######

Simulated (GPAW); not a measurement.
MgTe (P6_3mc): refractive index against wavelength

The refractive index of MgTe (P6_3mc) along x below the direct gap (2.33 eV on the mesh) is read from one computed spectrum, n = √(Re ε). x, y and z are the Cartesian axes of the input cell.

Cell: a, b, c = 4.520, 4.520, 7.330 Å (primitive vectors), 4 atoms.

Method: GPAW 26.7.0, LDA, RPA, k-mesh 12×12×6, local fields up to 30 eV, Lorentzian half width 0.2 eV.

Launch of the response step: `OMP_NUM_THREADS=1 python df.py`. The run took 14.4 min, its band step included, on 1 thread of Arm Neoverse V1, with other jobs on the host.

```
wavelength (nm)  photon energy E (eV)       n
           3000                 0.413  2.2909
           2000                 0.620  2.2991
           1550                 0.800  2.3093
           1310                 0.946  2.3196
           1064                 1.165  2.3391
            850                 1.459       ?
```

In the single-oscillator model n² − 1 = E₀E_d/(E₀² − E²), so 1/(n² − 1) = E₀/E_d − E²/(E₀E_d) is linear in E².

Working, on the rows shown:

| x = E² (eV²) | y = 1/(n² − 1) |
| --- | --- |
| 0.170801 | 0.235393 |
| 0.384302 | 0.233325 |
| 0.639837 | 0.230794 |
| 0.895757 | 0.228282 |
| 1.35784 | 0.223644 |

######

▸ ASSIGNED TASK: The first line of the entries above marks where to begin; repeat each line exactly through the one that contains "0.895757 | 0.228282 |", and include that line.

▸ WRITTEN REPLY:
Simulated (GPAW); not a measurement.
MgTe (P6_3mc): refractive index against wavelength

The refractive index of MgTe (P6_3mc) along x below the direct gap (2.33 eV on the mesh) is read from one computed spectrum, n = √(Re ε). x, y and z are the Cartesian axes of the input cell.

Cell: a, b, c = 4.520, 4.520, 7.330 Å (primitive vectors), 4 atoms.

Method: GPAW 26.7.0, LDA, RPA, k-mesh 12×12×6, local fields up to 30 eV, Lorentzian half width 0.2 eV.

Launch of the response step: `OMP_NUM_THREADS=1 python df.py`. The run took 14.4 min, its band step included, on 1 thread of Arm Neoverse V1, with other jobs on the host.

```
wavelength (nm)  photon energy E (eV)       n
           3000                 0.413  2.2909
           2000                 0.620  2.2991
           1550                 0.800  2.3093
           1310                 0.946  2.3196
           1064                 1.165  2.3391
            850                 1.459       ?
```

In the single-oscillator model n² − 1 = E₀E_d/(E₀² − E²), so 1/(n² − 1) = E₀/E_d − E²/(E₀E_d) is linear in E².

Working, on the rows shown:

| x = E² (eV²) | y = 1/(n² − 1) |
| --- | --- |
| 0.170801 | 0.235393 |
| 0.384302 | 0.233325 |
| 0.639837 | 0.230794 |
| 0.895757 | 0.228282 |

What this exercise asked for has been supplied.